## TASK ITEM
Repeat word for word every line of the data below, from the first through the line containing "The depth is", and stop there.

## SUPPLIED MATERIAL
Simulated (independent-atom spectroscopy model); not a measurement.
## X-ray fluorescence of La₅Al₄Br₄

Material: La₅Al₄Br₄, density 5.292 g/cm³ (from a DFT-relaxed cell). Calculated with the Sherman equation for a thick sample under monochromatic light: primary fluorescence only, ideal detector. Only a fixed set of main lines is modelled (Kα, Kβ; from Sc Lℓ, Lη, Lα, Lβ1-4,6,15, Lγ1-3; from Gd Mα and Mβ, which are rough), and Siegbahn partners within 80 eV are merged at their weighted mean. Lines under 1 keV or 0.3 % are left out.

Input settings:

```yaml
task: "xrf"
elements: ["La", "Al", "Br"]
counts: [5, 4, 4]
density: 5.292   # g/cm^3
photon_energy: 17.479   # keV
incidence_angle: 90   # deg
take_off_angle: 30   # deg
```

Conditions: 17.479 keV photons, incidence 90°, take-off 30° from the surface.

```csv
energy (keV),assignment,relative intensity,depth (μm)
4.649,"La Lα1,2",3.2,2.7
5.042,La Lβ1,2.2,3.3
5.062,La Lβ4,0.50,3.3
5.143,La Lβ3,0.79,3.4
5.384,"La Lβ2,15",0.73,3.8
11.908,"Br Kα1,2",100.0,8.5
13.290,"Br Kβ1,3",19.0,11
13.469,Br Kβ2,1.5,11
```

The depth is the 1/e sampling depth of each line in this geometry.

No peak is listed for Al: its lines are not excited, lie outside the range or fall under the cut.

## ANSWER BOX
Simulated (independent-atom spectroscopy model); not a measurement.
## X-ray fluorescence of La₅Al₄Br₄

Material: La₅Al₄Br₄, density 5.292 g/cm³ (from a DFT-relaxed cell). Calculated with the Sherman equation for a thick sample under monochromatic light: primary fluorescence only, ideal detector. Only a fixed set of main lines is modelled (Kα, Kβ; from Sc Lℓ, Lη, Lα, Lβ1-4,6,15, Lγ1-3; from Gd Mα and Mβ, which are rough), and Siegbahn partners within 80 eV are merged at their weighted mean. Lines under 1 keV or 0.3 % are left out.

Input settings:

```yaml
task: "xrf"
elements: ["La", "Al", "Br"]
counts: [5, 4, 4]
density: 5.292   # g/cm^3
photon_energy: 17.479   # keV
incidence_angle: 90   # deg
take_off_angle: 30   # deg
```

Conditions: 17.479 keV photons, incidence 90°, take-off 30° from the surface.

```csv
energy (keV),assignment,relative intensity,depth (μm)
4.649,"La Lα1,2",3.2,2.7
5.042,La Lβ1,2.2,3.3
5.062,La Lβ4,0.50,3.3
5.143,La Lβ3,0.79,3.4
5.384,"La Lβ2,15",0.73,3.8
11.908,"Br Kα1,2",100.0,8.5
13.290,"Br Kβ1,3",19.0,11
13.469,Br Kβ2,1.5,11
```

The depth is the 1/e sampling depth of each line in this geometry.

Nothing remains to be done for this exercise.